→ DATASET ENTRIES:
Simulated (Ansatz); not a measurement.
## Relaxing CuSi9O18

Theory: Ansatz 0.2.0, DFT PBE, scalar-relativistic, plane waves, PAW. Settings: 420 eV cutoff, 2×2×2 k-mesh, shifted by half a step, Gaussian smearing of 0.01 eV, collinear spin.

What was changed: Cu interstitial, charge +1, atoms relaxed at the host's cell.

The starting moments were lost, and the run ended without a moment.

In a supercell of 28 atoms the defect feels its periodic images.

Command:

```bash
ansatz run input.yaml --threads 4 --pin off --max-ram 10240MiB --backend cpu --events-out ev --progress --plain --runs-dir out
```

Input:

→ ACTION ITEM: Type out the whole listing above exactly.

→ YOUR RESPONSE:
Simulated (Ansatz); not a measurement.
## Relaxing CuSi9O18

Theory: Ansatz 0.2.0, DFT PBE, scalar-relativistic, plane waves, PAW. Settings: 420 eV cutoff, 2×2×2 k-mesh, shifted by half a step, Gaussian smearing of 0.01 eV, collinear spin.

What was changed: Cu interstitial, charge +1, atoms relaxed at the host's cell.

The starting moments were lost, and the run ended without a moment.

In a supercell of 28 atoms the defect feels its periodic images.

Command:

```bash
ansatz run input.yaml --threads 4 --pin off --max-ram 10240MiB --backend cpu --events-out ev --progress --plain --runs-dir out
```

Input:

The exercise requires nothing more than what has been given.